-- Material supplied follows --

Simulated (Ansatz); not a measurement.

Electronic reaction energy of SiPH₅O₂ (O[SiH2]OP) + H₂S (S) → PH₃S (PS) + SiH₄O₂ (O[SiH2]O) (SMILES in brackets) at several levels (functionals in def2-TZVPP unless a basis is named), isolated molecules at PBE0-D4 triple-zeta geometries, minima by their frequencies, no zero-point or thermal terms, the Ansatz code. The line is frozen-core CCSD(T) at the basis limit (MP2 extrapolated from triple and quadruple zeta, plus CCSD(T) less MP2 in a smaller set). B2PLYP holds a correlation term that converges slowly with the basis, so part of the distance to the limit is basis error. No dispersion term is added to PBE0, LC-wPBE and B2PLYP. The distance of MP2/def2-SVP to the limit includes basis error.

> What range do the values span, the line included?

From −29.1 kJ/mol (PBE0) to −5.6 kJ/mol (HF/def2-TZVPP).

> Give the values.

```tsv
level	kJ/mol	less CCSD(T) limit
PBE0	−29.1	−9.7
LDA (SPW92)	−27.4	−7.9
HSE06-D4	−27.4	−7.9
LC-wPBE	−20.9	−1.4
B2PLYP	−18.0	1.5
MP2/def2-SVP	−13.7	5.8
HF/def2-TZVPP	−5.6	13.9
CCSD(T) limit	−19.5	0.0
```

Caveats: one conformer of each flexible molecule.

-- Material supplied concluded --

_Assigned task_
Copy the entries word for word. Start at the first line and end with the line containing "the line included?".

_Written solution_
Simulated (Ansatz); not a measurement.

Electronic reaction energy of SiPH₅O₂ (O[SiH2]OP) + H₂S (S) → PH₃S (PS) + SiH₄O₂ (O[SiH2]O) (SMILES in brackets) at several levels (functionals in def2-TZVPP unless a basis is named), isolated molecules at PBE0-D4 triple-zeta geometries, minima by their frequencies, no zero-point or thermal terms, the Ansatz code. The line is frozen-core CCSD(T) at the basis limit (MP2 extrapolated from triple and quadruple zeta, plus CCSD(T) less MP2 in a smaller set). B2PLYP holds a correlation term that converges slowly with the basis, so part of the distance to the limit is basis error. No dispersion term is added to PBE0, LC-wPBE and B2PLYP. The distance of MP2/def2-SVP to the limit includes basis error.

> What range do the values span, the line included?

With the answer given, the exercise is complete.